Input data START

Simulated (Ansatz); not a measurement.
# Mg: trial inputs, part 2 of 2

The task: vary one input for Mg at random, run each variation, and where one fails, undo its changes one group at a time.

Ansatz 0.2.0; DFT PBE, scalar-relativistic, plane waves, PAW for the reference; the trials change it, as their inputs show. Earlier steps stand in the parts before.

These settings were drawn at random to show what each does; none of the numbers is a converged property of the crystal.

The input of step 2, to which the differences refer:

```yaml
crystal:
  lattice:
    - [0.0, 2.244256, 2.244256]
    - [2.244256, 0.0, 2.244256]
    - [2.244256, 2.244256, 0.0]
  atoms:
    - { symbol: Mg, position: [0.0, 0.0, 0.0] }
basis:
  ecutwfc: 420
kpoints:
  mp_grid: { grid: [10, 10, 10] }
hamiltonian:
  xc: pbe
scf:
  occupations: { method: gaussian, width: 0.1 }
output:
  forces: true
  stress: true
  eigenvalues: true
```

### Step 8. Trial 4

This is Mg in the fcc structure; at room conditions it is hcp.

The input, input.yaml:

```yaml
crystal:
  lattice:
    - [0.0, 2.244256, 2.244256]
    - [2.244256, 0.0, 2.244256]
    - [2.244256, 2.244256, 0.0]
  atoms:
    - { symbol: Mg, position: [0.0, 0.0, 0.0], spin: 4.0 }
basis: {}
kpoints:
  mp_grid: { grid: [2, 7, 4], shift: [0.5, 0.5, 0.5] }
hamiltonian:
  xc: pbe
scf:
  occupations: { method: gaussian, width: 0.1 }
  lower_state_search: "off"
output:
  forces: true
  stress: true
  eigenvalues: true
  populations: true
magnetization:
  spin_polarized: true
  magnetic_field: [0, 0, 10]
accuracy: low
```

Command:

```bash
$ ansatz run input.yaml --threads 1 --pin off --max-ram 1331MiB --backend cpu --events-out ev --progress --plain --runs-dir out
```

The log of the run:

Input data END

**Assigned task**
Which lines run from the first of the listing to the line containing "These settings were"? Reproduce those exactly, both ends included.

**Exercise answer**
Simulated (Ansatz); not a measurement.
# Mg: trial inputs, part 2 of 2

The task: vary one input for Mg at random, run each variation, and where one fails, undo its changes one group at a time.

Ansatz 0.2.0; DFT PBE, scalar-relativistic, plane waves, PAW for the reference; the trials change it, as their inputs show. Earlier steps stand in the parts before.

These settings were drawn at random to show what each does; none of the numbers is a converged property of the crystal.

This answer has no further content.